-- Material shown follows --
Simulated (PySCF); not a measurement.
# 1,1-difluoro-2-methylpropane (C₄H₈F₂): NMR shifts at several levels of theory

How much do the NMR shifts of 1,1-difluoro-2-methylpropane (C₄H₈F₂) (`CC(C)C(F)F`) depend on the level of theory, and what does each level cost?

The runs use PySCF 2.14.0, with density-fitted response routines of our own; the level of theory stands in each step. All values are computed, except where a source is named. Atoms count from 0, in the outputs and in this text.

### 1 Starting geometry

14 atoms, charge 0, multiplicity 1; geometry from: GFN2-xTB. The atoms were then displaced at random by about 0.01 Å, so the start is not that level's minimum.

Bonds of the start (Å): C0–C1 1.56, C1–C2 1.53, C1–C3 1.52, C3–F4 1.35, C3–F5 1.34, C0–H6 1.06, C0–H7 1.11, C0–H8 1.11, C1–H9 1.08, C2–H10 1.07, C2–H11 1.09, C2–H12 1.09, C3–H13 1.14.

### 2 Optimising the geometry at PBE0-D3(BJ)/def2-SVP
-- Material shown concluded --

> **Work task**
Your task is to reproduce all the records above exactly as they appear.

> **Written response**
Simulated (PySCF); not a measurement.
# 1,1-difluoro-2-methylpropane (C₄H₈F₂): NMR shifts at several levels of theory

How much do the NMR shifts of 1,1-difluoro-2-methylpropane (C₄H₈F₂) (`CC(C)C(F)F`) depend on the level of theory, and what does each level cost?

The runs use PySCF 2.14.0, with density-fitted response routines of our own; the level of theory stands in each step. All values are computed, except where a source is named. Atoms count from 0, in the outputs and in this text.

### 1 Starting geometry

14 atoms, charge 0, multiplicity 1; geometry from: GFN2-xTB. The atoms were then displaced at random by about 0.01 Å, so the start is not that level's minimum.

Bonds of the start (Å): C0–C1 1.56, C1–C2 1.53, C1–C3 1.52, C3–F4 1.35, C3–F5 1.34, C0–H6 1.06, C0–H7 1.11, C0–H8 1.11, C1–H9 1.08, C2–H10 1.07, C2–H11 1.09, C2–H12 1.09, C3–H13 1.14.

### 2 Optimising the geometry at PBE0-D3(BJ)/def2-SVP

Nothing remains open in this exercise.